*** LISTED ENTRIES ***

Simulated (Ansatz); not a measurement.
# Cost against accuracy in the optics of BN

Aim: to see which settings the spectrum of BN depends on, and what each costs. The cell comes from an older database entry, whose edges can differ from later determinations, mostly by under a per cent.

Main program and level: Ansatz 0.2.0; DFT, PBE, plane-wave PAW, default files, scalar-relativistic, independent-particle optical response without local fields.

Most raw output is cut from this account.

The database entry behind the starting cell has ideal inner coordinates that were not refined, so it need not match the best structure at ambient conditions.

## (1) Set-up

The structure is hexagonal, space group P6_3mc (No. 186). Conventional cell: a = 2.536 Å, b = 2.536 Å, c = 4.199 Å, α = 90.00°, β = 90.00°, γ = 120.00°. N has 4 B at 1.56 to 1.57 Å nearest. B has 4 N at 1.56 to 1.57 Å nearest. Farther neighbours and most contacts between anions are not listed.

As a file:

*** End of LISTED ENTRIES ***

◆ **REQUIREMENT**: Full repetition needed. Write out every entry above exactly as given.

◆ **EXERCISE ANSWER**:
Simulated (Ansatz); not a measurement.
# Cost against accuracy in the optics of BN

Aim: to see which settings the spectrum of BN depends on, and what each costs. The cell comes from an older database entry, whose edges can differ from later determinations, mostly by under a per cent.

Main program and level: Ansatz 0.2.0; DFT, PBE, plane-wave PAW, default files, scalar-relativistic, independent-particle optical response without local fields.

Most raw output is cut from this account.

The database entry behind the starting cell has ideal inner coordinates that were not refined, so it need not match the best structure at ambient conditions.

## (1) Set-up

The structure is hexagonal, space group P6_3mc (No. 186). Conventional cell: a = 2.536 Å, b = 2.536 Å, c = 4.199 Å, α = 90.00°, β = 90.00°, γ = 120.00°. N has 4 B at 1.56 to 1.57 Å nearest. B has 4 N at 1.56 to 1.57 Å nearest. Farther neighbours and most contacts between anions are not listed.

As a file:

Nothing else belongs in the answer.